========================

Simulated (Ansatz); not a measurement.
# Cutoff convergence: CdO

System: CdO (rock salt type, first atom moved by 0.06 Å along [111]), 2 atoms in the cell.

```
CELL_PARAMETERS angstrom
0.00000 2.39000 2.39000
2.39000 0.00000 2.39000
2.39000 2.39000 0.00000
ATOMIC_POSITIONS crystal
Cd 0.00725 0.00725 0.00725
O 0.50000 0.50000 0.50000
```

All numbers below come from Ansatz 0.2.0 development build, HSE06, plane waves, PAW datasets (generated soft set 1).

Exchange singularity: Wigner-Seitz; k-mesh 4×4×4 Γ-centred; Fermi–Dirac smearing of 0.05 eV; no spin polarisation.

========================

* [Task item] Each record above should be reproduced in full, exactly as it stands.

* [Solution]
Simulated (Ansatz); not a measurement.
# Cutoff convergence: CdO

System: CdO (rock salt type, first atom moved by 0.06 Å along [111]), 2 atoms in the cell.

```
CELL_PARAMETERS angstrom
0.00000 2.39000 2.39000
2.39000 0.00000 2.39000
2.39000 2.39000 0.00000
ATOMIC_POSITIONS crystal
Cd 0.00725 0.00725 0.00725
O 0.50000 0.50000 0.50000
```

All numbers below come from Ansatz 0.2.0 development build, HSE06, plane waves, PAW datasets (generated soft set 1).

Exchange singularity: Wigner-Seitz; k-mesh 4×4×4 Γ-centred; Fermi–Dirac smearing of 0.05 eV; no spin polarisation.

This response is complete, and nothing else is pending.